- [Provided data]:
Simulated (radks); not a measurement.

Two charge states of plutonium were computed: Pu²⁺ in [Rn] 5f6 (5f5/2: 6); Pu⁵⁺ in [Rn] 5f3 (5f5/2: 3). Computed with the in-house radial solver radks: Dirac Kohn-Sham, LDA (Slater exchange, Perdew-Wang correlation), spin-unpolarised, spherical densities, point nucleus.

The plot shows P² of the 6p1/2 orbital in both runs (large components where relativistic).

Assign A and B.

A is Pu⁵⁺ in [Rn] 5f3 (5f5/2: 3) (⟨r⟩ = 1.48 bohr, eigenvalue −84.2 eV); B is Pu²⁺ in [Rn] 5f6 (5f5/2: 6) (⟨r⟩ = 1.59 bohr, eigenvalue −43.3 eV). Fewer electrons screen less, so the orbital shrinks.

- [Activity]: Return the entries above exactly as they appear.

- [Exercise solution]:
Simulated (radks); not a measurement.

Two charge states of plutonium were computed: Pu²⁺ in [Rn] 5f6 (5f5/2: 6); Pu⁵⁺ in [Rn] 5f3 (5f5/2: 3). Computed with the in-house radial solver radks: Dirac Kohn-Sham, LDA (Slater exchange, Perdew-Wang correlation), spin-unpolarised, spherical densities, point nucleus.

The plot shows P² of the 6p1/2 orbital in both runs (large components where relativistic).

Assign A and B.

A is Pu⁵⁺ in [Rn] 5f3 (5f5/2: 3) (⟨r⟩ = 1.48 bohr, eigenvalue −84.2 eV); B is Pu²⁺ in [Rn] 5f6 (5f5/2: 6) (⟨r⟩ = 1.59 bohr, eigenvalue −43.3 eV). Fewer electrons screen less, so the orbital shrinks.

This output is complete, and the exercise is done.